Exercise
Output, word for word, every line from the start of the listing down to and including the line that contains "What did the"; include nothing else.

=== Information ===
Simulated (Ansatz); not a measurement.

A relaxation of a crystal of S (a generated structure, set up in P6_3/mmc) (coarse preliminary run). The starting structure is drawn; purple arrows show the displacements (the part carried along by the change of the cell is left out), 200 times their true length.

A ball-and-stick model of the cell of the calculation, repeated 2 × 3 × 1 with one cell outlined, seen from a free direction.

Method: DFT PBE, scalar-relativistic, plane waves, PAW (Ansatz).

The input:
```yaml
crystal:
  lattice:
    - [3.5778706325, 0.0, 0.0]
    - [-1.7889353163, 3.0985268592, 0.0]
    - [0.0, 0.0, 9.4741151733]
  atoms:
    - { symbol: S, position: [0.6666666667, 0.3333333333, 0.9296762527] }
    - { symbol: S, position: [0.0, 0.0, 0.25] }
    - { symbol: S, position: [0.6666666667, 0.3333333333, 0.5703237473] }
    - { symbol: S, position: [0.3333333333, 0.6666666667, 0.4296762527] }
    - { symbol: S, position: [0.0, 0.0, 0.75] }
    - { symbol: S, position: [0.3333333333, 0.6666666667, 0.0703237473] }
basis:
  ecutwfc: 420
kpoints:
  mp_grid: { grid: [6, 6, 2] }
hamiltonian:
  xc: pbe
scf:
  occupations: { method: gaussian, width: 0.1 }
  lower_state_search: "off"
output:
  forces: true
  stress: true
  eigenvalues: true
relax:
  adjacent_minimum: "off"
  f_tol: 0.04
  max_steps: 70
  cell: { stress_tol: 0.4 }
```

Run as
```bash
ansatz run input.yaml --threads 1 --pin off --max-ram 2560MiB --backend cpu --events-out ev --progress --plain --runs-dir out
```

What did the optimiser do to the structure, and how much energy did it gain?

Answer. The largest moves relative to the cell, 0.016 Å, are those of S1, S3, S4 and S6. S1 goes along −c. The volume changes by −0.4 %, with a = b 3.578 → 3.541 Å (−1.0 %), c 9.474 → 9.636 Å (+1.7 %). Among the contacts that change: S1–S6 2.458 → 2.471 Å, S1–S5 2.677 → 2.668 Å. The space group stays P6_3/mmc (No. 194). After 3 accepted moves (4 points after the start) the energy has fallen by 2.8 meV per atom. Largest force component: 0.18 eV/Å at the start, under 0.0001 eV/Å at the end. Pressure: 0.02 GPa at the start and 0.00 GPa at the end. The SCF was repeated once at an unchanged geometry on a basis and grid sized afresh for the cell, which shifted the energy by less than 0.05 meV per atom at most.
===

Task answer
Simulated (Ansatz); not a measurement.

A relaxation of a crystal of S (a generated structure, set up in P6_3/mmc) (coarse preliminary run). The starting structure is drawn; purple arrows show the displacements (the part carried along by the change of the cell is left out), 200 times their true length.

A ball-and-stick model of the cell of the calculation, repeated 2 × 3 × 1 with one cell outlined, seen from a free direction.

Method: DFT PBE, scalar-relativistic, plane waves, PAW (Ansatz).

The input:
```yaml
crystal:
  lattice:
    - [3.5778706325, 0.0, 0.0]
    - [-1.7889353163, 3.0985268592, 0.0]
    - [0.0, 0.0, 9.4741151733]
  atoms:
    - { symbol: S, position: [0.6666666667, 0.3333333333, 0.9296762527] }
    - { symbol: S, position: [0.0, 0.0, 0.25] }
    - { symbol: S, position: [0.6666666667, 0.3333333333, 0.5703237473] }
    - { symbol: S, position: [0.3333333333, 0.6666666667, 0.4296762527] }
    - { symbol: S, position: [0.0, 0.0, 0.75] }
    - { symbol: S, position: [0.3333333333, 0.6666666667, 0.0703237473] }
basis:
  ecutwfc: 420
kpoints:
  mp_grid: { grid: [6, 6, 2] }
hamiltonian:
  xc: pbe
scf:
  occupations: { method: gaussian, width: 0.1 }
  lower_state_search: "off"
output:
  forces: true
  stress: true
  eigenvalues: true
relax:
  adjacent_minimum: "off"
  f_tol: 0.04
  max_steps: 70
  cell: { stress_tol: 0.4 }
```

Run as
```bash
ansatz run input.yaml --threads 1 --pin off --max-ram 2560MiB --backend cpu --events-out ev --progress --plain --runs-dir out
```

What did the optimiser do to the structure, and how much energy did it gain?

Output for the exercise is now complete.